**ASSIGNED TASK:** I need the records below retyped exactly.

━━ MATERIAL SHOWN ━━

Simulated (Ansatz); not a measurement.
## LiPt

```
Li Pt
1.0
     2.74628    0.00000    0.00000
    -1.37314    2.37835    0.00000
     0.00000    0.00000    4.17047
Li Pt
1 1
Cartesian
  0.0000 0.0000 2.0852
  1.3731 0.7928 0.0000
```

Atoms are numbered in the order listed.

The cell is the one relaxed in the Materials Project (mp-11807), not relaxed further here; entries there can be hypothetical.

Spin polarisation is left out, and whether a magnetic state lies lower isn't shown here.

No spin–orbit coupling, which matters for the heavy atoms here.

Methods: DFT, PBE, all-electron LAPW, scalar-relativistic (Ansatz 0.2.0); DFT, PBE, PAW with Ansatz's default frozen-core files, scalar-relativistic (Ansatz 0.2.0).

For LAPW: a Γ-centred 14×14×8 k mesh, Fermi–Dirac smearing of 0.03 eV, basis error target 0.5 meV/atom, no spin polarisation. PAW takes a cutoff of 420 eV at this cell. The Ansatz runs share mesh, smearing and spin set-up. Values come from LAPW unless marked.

━━━

**TASK ANSWER:**
Simulated (Ansatz); not a measurement.
## LiPt

```
Li Pt
1.0
     2.74628    0.00000    0.00000
    -1.37314    2.37835    0.00000
     0.00000    0.00000    4.17047
Li Pt
1 1
Cartesian
  0.0000 0.0000 2.0852
  1.3731 0.7928 0.0000
```

Atoms are numbered in the order listed.

The cell is the one relaxed in the Materials Project (mp-11807), not relaxed further here; entries there can be hypothetical.

Spin polarisation is left out, and whether a magnetic state lies lower isn't shown here.

No spin–orbit coupling, which matters for the heavy atoms here.

Methods: DFT, PBE, all-electron LAPW, scalar-relativistic (Ansatz 0.2.0); DFT, PBE, PAW with Ansatz's default frozen-core files, scalar-relativistic (Ansatz 0.2.0).

For LAPW: a Γ-centred 14×14×8 k mesh, Fermi–Dirac smearing of 0.03 eV, basis error target 0.5 meV/atom, no spin polarisation. PAW takes a cutoff of 420 eV at this cell. The Ansatz runs share mesh, smearing and spin set-up. Values come from LAPW unless marked.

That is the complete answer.